■ WORK ORDER: Repeat, without any change, the entries presented below.

■ PROVIDED MATERIAL:
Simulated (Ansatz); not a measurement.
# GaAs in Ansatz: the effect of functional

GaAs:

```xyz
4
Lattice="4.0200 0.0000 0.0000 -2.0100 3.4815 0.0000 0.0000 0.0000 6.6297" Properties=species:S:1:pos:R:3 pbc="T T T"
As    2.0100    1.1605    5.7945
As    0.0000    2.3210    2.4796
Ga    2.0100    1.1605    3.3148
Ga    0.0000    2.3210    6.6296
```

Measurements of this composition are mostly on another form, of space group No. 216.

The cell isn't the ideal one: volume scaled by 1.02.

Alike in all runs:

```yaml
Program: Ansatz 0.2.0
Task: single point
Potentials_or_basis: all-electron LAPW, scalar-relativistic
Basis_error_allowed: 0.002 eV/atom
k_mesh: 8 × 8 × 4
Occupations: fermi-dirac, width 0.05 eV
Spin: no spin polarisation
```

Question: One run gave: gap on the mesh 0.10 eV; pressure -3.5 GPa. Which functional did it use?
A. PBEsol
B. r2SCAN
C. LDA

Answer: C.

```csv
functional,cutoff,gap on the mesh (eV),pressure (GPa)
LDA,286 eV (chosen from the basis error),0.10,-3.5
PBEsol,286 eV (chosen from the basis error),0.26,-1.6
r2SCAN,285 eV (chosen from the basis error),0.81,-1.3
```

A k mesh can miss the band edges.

■ ANSWER AREA:
Simulated (Ansatz); not a measurement.
# GaAs in Ansatz: the effect of functional

GaAs:

```xyz
4
Lattice="4.0200 0.0000 0.0000 -2.0100 3.4815 0.0000 0.0000 0.0000 6.6297" Properties=species:S:1:pos:R:3 pbc="T T T"
As    2.0100    1.1605    5.7945
As    0.0000    2.3210    2.4796
Ga    2.0100    1.1605    3.3148
Ga    0.0000    2.3210    6.6296
```

Measurements of this composition are mostly on another form, of space group No. 216.

The cell isn't the ideal one: volume scaled by 1.02.

Alike in all runs:

```yaml
Program: Ansatz 0.2.0
Task: single point
Potentials_or_basis: all-electron LAPW, scalar-relativistic
Basis_error_allowed: 0.002 eV/atom
k_mesh: 8 × 8 × 4
Occupations: fermi-dirac, width 0.05 eV
Spin: no spin polarisation
```

Question: One run gave: gap on the mesh 0.10 eV; pressure -3.5 GPa. Which functional did it use?
A. PBEsol
B. r2SCAN
C. LDA

Answer: C.

```csv
functional,cutoff,gap on the mesh (eV),pressure (GPa)
LDA,286 eV (chosen from the basis error),0.10,-3.5
PBEsol,286 eV (chosen from the basis error),0.26,-1.6
r2SCAN,285 eV (chosen from the basis error),0.81,-1.3
```

A k mesh can miss the band edges.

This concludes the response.